★ ★ ★ ★ ★ ★ ★

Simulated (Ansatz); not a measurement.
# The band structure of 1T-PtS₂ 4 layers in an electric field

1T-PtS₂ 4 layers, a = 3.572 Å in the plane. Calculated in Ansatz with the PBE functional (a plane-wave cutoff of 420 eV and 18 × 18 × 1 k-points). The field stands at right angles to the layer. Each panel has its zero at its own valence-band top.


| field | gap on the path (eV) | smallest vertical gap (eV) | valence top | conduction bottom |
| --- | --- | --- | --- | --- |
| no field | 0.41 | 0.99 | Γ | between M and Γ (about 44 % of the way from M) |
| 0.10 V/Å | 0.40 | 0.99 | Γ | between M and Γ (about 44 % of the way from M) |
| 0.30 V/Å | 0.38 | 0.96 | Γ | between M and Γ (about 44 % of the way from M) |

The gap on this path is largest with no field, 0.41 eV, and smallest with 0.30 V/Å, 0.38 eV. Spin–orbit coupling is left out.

★ ★ ★ ★ ★ ★ ★

Work request → From the first line to the last, copy the records without alteration.

Answer box →
Simulated (Ansatz); not a measurement.
# The band structure of 1T-PtS₂ 4 layers in an electric field

1T-PtS₂ 4 layers, a = 3.572 Å in the plane. Calculated in Ansatz with the PBE functional (a plane-wave cutoff of 420 eV and 18 × 18 × 1 k-points). The field stands at right angles to the layer. Each panel has its zero at its own valence-band top.


| field | gap on the path (eV) | smallest vertical gap (eV) | valence top | conduction bottom |
| --- | --- | --- | --- | --- |
| no field | 0.41 | 0.99 | Γ | between M and Γ (about 44 % of the way from M) |
| 0.10 V/Å | 0.40 | 0.99 | Γ | between M and Γ (about 44 % of the way from M) |
| 0.30 V/Å | 0.38 | 0.96 | Γ | between M and Γ (about 44 % of the way from M) |

The gap on this path is largest with no field, 0.41 eV, and smallest with 0.30 V/Å, 0.38 eV. Spin–orbit coupling is left out.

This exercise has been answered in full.